## Entries provided
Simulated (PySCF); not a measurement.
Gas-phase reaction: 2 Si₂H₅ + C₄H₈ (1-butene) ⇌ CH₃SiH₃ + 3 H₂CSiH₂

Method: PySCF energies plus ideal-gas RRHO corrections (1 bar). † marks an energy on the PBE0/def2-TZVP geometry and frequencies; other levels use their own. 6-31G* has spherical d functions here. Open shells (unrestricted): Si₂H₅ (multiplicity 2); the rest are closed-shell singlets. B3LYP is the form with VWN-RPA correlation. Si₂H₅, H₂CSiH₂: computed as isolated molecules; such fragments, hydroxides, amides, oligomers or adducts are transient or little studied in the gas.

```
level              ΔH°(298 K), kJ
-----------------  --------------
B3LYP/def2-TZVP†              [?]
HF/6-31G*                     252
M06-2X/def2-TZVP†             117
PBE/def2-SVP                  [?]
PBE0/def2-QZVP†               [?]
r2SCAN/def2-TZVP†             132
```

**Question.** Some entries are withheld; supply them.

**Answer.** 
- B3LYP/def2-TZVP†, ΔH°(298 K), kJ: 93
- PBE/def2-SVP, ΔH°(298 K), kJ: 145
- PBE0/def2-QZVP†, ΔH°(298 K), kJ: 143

## Assigned task
Each line of the material above must be retyped precisely.

## Exercise output
Simulated (PySCF); not a measurement.
Gas-phase reaction: 2 Si₂H₅ + C₄H₈ (1-butene) ⇌ CH₃SiH₃ + 3 H₂CSiH₂

Method: PySCF energies plus ideal-gas RRHO corrections (1 bar). † marks an energy on the PBE0/def2-TZVP geometry and frequencies; other levels use their own. 6-31G* has spherical d functions here. Open shells (unrestricted): Si₂H₅ (multiplicity 2); the rest are closed-shell singlets. B3LYP is the form with VWN-RPA correlation. Si₂H₅, H₂CSiH₂: computed as isolated molecules; such fragments, hydroxides, amides, oligomers or adducts are transient or little studied in the gas.

```
level              ΔH°(298 K), kJ
-----------------  --------------
B3LYP/def2-TZVP†              [?]
HF/6-31G*                     252
M06-2X/def2-TZVP†             117
PBE/def2-SVP                  [?]
PBE0/def2-QZVP†               [?]
r2SCAN/def2-TZVP†             132
```

**Question.** Some entries are withheld; supply them.

**Answer.** 
- B3LYP/def2-TZVP†, ΔH°(298 K), kJ: 93
- PBE/def2-SVP, ΔH°(298 K), kJ: 145
- PBE0/def2-QZVP†, ΔH°(298 K), kJ: 143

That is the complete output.